=== EXERCISE ===
Which lines below fall between the one containing "Ansatz 0.2.0; plane-wave" and the one containing "## 4. Another"? Repeat them exactly, counting both of those lines, and add nothing else.

——————

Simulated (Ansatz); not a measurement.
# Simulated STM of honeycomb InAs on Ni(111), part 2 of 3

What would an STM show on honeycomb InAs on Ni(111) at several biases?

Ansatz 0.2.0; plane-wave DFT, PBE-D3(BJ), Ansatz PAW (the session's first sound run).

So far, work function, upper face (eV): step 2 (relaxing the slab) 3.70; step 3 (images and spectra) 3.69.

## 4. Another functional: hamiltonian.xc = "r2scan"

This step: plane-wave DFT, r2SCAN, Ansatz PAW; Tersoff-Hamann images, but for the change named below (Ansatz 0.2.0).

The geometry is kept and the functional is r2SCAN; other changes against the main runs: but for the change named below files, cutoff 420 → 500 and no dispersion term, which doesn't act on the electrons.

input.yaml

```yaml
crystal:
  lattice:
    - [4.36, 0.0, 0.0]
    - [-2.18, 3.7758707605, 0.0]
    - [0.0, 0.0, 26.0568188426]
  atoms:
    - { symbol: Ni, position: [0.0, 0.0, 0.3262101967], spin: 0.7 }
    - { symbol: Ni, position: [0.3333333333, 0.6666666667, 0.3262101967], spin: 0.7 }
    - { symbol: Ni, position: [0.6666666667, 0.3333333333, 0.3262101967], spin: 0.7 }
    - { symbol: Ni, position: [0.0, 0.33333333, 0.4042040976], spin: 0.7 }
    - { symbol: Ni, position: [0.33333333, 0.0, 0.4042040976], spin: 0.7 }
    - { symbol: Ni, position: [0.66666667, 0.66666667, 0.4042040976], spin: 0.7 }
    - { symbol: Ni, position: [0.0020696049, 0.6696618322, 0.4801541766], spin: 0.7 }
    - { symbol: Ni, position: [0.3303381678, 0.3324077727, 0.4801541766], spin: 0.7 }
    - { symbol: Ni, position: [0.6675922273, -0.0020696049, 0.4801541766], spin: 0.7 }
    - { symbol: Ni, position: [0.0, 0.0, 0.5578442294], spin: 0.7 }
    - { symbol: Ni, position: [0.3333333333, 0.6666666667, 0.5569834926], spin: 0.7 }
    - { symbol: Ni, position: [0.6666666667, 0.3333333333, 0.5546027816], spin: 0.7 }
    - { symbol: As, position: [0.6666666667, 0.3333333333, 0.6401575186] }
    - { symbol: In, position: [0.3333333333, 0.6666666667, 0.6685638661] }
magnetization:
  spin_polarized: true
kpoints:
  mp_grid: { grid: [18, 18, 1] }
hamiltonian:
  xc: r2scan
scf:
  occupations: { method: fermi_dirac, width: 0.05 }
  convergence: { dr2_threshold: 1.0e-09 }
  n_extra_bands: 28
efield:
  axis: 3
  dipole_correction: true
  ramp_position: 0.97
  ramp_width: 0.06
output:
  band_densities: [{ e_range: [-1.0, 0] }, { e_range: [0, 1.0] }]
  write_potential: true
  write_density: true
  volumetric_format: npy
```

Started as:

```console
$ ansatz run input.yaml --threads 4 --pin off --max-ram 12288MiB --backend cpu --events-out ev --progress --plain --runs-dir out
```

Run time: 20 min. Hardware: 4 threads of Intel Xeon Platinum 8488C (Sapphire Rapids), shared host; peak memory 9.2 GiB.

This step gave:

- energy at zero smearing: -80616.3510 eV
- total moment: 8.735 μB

——————

=== YOUR SOLUTION ===
Ansatz 0.2.0; plane-wave DFT, PBE-D3(BJ), Ansatz PAW (the session's first sound run).

So far, work function, upper face (eV): step 2 (relaxing the slab) 3.70; step 3 (images and spectra) 3.69.

## 4. Another functional: hamiltonian.xc = "r2scan"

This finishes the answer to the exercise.